● **WORK ORDER**
Set down the data that follows again, exactly as written.

===== PROVIDED INFORMATION =====

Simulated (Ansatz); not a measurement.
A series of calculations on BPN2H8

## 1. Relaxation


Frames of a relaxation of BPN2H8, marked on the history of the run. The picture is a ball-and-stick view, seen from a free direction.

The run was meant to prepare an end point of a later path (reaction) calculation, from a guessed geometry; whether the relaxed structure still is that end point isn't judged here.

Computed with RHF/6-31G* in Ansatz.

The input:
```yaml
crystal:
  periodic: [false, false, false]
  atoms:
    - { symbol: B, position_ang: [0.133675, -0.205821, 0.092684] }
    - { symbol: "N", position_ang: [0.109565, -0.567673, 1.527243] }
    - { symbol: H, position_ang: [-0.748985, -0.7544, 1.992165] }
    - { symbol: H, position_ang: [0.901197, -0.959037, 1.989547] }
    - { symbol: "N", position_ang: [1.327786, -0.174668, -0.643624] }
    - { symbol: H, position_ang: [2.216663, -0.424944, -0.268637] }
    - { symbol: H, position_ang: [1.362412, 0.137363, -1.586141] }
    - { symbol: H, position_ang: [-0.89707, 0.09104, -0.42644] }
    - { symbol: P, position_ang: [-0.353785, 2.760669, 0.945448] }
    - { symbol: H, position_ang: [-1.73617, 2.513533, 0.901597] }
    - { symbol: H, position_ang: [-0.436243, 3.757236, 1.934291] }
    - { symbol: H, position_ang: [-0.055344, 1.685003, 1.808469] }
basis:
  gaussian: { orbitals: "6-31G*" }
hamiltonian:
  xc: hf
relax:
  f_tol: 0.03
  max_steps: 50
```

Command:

=====

● **ANSWER SPACE**
Simulated (Ansatz); not a measurement.
A series of calculations on BPN2H8

## 1. Relaxation


Frames of a relaxation of BPN2H8, marked on the history of the run. The picture is a ball-and-stick view, seen from a free direction.

The run was meant to prepare an end point of a later path (reaction) calculation, from a guessed geometry; whether the relaxed structure still is that end point isn't judged here.

Computed with RHF/6-31G* in Ansatz.

The input:
```yaml
crystal:
  periodic: [false, false, false]
  atoms:
    - { symbol: B, position_ang: [0.133675, -0.205821, 0.092684] }
    - { symbol: "N", position_ang: [0.109565, -0.567673, 1.527243] }
    - { symbol: H, position_ang: [-0.748985, -0.7544, 1.992165] }
    - { symbol: H, position_ang: [0.901197, -0.959037, 1.989547] }
    - { symbol: "N", position_ang: [1.327786, -0.174668, -0.643624] }
    - { symbol: H, position_ang: [2.216663, -0.424944, -0.268637] }
    - { symbol: H, position_ang: [1.362412, 0.137363, -1.586141] }
    - { symbol: H, position_ang: [-0.89707, 0.09104, -0.42644] }
    - { symbol: P, position_ang: [-0.353785, 2.760669, 0.945448] }
    - { symbol: H, position_ang: [-1.73617, 2.513533, 0.901597] }
    - { symbol: H, position_ang: [-0.436243, 3.757236, 1.934291] }
    - { symbol: H, position_ang: [-0.055344, 1.685003, 1.808469] }
basis:
  gaussian: { orbitals: "6-31G*" }
hamiltonian:
  xc: hf
relax:
  f_tol: 0.03
  max_steps: 50
```

Command:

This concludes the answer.